▶ Source information:
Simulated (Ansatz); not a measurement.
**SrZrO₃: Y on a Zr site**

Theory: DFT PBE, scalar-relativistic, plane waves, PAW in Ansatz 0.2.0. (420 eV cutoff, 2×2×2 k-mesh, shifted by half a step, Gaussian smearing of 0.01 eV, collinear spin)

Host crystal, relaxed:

▶ Task item: Please make an exact copy of the entries, down to the last character.

▶ Response area:
Simulated (Ansatz); not a measurement.
**SrZrO₃: Y on a Zr site**

Theory: DFT PBE, scalar-relativistic, plane waves, PAW in Ansatz 0.2.0. (420 eV cutoff, 2×2×2 k-mesh, shifted by half a step, Gaussian smearing of 0.01 eV, collinear spin)

Host crystal, relaxed:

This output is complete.